**Work item**: Lines from the beginning of the data through the line containing "Geometry: B3LYP-D3(BJ)/def2-SVP, that" are to be copied exactly, with no other line included.

──────── Extracted records ────────

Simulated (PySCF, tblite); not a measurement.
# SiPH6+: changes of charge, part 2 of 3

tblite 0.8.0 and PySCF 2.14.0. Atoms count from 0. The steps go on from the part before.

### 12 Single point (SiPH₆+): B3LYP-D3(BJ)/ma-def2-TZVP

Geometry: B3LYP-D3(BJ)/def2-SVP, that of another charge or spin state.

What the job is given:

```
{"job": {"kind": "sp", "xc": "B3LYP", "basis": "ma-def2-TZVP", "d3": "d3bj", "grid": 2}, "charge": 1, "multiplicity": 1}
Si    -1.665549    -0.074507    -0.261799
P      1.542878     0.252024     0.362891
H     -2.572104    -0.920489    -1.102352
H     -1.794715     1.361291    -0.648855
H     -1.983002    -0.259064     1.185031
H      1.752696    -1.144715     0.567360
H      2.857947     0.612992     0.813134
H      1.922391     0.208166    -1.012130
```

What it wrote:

────────

**Response**:
Simulated (PySCF, tblite); not a measurement.
# SiPH6+: changes of charge, part 2 of 3

tblite 0.8.0 and PySCF 2.14.0. Atoms count from 0. The steps go on from the part before.

### 12 Single point (SiPH₆+): B3LYP-D3(BJ)/ma-def2-TZVP

Geometry: B3LYP-D3(BJ)/def2-SVP, that of another charge or spin state.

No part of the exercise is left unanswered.